§ **ACTION ITEM**: Could you set down the full listing, unchanged?

━━ RECORDED DATA ━━

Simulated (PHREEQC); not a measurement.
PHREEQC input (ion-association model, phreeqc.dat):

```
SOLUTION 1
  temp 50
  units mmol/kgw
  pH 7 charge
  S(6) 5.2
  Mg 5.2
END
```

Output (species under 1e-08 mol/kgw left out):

━━━

§ **YOUR RESPONSE**:
Simulated (PHREEQC); not a measurement.
PHREEQC input (ion-association model, phreeqc.dat):

```
SOLUTION 1
  temp 50
  units mmol/kgw
  pH 7 charge
  S(6) 5.2
  Mg 5.2
END
```

Output (species under 1e-08 mol/kgw left out):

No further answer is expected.